Information:
+ + + + + + +
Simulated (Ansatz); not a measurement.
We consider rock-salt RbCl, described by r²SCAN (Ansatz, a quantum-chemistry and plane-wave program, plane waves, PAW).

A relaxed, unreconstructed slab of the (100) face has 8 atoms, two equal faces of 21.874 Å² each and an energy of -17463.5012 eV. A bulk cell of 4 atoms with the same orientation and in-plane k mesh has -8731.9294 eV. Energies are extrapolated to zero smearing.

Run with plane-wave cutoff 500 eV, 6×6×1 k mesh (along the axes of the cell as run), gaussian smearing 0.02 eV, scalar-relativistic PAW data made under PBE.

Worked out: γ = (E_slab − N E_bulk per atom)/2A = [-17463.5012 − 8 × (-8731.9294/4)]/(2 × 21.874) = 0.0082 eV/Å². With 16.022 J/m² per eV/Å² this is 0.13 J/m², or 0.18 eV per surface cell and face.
+ + + + + + +

Assigned task:
Word for word, restate the material above.

Written solution:
Simulated (Ansatz); not a measurement.
We consider rock-salt RbCl, described by r²SCAN (Ansatz, a quantum-chemistry and plane-wave program, plane waves, PAW).

A relaxed, unreconstructed slab of the (100) face has 8 atoms, two equal faces of 21.874 Å² each and an energy of -17463.5012 eV. A bulk cell of 4 atoms with the same orientation and in-plane k mesh has -8731.9294 eV. Energies are extrapolated to zero smearing.

Run with plane-wave cutoff 500 eV, 6×6×1 k mesh (along the axes of the cell as run), gaussian smearing 0.02 eV, scalar-relativistic PAW data made under PBE.

Worked out: γ = (E_slab − N E_bulk per atom)/2A = [-17463.5012 − 8 × (-8731.9294/4)]/(2 × 21.874) = 0.0082 eV/Å². With 16.022 J/m² per eV/Å² this is 0.13 J/m², or 0.18 eV per surface cell and face.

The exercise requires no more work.